- [Requirement]: Repeat only the lines below from the one containing "- -6.22, x C2H2: 2.91e-5" through the one containing "- 8.29, x C2H6: 5.55e-6", inclusive, exactly as written.

- [Dataset excerpts]:
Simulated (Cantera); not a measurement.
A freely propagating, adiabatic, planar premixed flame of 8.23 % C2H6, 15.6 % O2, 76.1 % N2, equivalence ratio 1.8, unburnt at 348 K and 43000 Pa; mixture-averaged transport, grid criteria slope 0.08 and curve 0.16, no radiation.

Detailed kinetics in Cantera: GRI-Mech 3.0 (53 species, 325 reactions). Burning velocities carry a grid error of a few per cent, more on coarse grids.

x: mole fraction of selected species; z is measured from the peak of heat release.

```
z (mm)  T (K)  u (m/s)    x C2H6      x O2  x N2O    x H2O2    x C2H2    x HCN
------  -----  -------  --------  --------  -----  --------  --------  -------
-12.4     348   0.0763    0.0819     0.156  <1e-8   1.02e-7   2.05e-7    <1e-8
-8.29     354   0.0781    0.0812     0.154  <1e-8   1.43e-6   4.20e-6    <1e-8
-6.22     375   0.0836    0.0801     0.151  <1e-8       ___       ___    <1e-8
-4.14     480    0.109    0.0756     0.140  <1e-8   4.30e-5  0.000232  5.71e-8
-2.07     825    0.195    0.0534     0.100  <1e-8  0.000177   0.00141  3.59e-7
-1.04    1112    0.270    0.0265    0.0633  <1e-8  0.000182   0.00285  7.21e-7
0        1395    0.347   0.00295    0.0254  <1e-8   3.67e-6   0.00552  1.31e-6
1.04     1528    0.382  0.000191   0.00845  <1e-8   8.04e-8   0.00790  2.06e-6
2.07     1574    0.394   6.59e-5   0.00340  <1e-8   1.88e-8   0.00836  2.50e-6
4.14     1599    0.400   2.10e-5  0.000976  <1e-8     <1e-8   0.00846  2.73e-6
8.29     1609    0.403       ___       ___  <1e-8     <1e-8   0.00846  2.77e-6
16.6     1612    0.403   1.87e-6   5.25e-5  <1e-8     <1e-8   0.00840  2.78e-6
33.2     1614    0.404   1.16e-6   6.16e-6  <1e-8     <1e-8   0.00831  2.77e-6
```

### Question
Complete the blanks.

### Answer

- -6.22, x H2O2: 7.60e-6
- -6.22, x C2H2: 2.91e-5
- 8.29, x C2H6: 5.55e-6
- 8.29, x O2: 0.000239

- [Reply]:
- -6.22, x C2H2: 2.91e-5
- 8.29, x C2H6: 5.55e-6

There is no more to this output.